════════════════════

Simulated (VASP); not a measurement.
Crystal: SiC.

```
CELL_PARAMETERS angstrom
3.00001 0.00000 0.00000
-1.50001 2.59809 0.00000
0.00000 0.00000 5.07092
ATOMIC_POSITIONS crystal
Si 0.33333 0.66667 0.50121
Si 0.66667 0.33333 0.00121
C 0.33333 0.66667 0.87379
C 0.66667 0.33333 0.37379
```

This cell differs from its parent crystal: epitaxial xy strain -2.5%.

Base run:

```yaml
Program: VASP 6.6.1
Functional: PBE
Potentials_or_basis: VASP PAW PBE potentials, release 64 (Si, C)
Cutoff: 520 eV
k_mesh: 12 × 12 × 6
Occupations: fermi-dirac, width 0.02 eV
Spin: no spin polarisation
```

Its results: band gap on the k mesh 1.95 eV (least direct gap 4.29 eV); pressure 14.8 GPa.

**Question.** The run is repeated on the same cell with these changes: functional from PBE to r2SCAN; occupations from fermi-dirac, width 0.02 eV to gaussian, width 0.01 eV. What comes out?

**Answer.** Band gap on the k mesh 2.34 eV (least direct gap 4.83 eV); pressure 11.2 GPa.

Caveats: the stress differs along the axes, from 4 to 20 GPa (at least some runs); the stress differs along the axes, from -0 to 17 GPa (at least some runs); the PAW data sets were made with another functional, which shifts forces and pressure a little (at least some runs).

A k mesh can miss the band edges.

════════════════════

- [Work instruction] Reproduce, character for character, only the lines of the preceding data that start at the line with "What comes out?" and end at the line with "pressure 11.2 GPa.", both included.

- [Answer space]
**Question.** The run is repeated on the same cell with these changes: functional from PBE to r2SCAN; occupations from fermi-dirac, width 0.02 eV to gaussian, width 0.01 eV. What comes out?

**Answer.** Band gap on the k mesh 2.34 eV (least direct gap 4.83 eV); pressure 11.2 GPa.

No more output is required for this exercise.